> [Material provided]:
+ + + + + + +

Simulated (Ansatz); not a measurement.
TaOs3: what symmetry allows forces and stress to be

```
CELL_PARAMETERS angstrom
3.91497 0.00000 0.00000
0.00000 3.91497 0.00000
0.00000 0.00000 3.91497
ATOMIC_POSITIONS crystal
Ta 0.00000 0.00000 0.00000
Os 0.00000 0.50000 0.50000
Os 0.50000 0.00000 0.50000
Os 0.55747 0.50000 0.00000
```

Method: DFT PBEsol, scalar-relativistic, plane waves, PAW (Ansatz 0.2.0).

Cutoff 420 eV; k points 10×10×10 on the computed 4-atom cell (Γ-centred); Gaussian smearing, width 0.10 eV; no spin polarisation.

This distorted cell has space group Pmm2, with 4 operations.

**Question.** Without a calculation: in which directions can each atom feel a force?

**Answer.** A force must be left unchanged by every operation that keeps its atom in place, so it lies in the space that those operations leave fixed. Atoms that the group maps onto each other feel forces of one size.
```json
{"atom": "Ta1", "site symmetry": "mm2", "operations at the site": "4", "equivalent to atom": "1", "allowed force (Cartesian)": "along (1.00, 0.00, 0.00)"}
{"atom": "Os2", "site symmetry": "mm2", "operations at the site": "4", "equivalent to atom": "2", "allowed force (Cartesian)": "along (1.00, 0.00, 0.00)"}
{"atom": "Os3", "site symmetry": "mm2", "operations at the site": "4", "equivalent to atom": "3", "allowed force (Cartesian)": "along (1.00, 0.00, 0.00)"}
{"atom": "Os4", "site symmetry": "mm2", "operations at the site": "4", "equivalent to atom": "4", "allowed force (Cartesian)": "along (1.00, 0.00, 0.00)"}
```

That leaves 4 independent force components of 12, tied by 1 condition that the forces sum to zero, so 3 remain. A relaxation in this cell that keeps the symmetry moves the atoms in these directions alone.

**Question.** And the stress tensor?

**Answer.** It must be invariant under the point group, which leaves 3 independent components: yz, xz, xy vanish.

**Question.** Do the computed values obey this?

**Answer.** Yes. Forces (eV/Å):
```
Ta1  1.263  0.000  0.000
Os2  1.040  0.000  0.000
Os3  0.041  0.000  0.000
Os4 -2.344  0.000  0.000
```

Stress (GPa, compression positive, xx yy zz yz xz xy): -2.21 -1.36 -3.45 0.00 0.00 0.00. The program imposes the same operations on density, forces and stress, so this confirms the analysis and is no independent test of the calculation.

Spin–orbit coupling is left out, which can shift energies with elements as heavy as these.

+ + + + + + +

> [Work item]: Give back the records above exactly, limited to the lines between the one holding "This distorted cell" and the one holding "Stress (GPa, compression", inclusive.

> [Written solution]:
This distorted cell has space group Pmm2, with 4 operations.

**Question.** Without a calculation: in which directions can each atom feel a force?

**Answer.** A force must be left unchanged by every operation that keeps its atom in place, so it lies in the space that those operations leave fixed. Atoms that the group maps onto each other feel forces of one size.
```json
{"atom": "Ta1", "site symmetry": "mm2", "operations at the site": "4", "equivalent to atom": "1", "allowed force (Cartesian)": "along (1.00, 0.00, 0.00)"}
{"atom": "Os2", "site symmetry": "mm2", "operations at the site": "4", "equivalent to atom": "2", "allowed force (Cartesian)": "along (1.00, 0.00, 0.00)"}
{"atom": "Os3", "site symmetry": "mm2", "operations at the site": "4", "equivalent to atom": "3", "allowed force (Cartesian)": "along (1.00, 0.00, 0.00)"}
{"atom": "Os4", "site symmetry": "mm2", "operations at the site": "4", "equivalent to atom": "4", "allowed force (Cartesian)": "along (1.00, 0.00, 0.00)"}
```

That leaves 4 independent force components of 12, tied by 1 condition that the forces sum to zero, so 3 remain. A relaxation in this cell that keeps the symmetry moves the atoms in these directions alone.

**Question.** And the stress tensor?

**Answer.** It must be invariant under the point group, which leaves 3 independent components: yz, xz, xy vanish.

**Question.** Do the computed values obey this?

**Answer.** Yes. Forces (eV/Å):
```
Ta1  1.263  0.000  0.000
Os2  1.040  0.000  0.000
Os3  0.041  0.000  0.000
Os4 -2.344  0.000  0.000
```

Stress (GPa, compression positive, xx yy zz yz xz xy): -2.21 -1.36 -3.45 0.00 0.00 0.00. The program imposes the same operations on density, forces and stress, so this confirms the analysis and is no independent test of the calculation.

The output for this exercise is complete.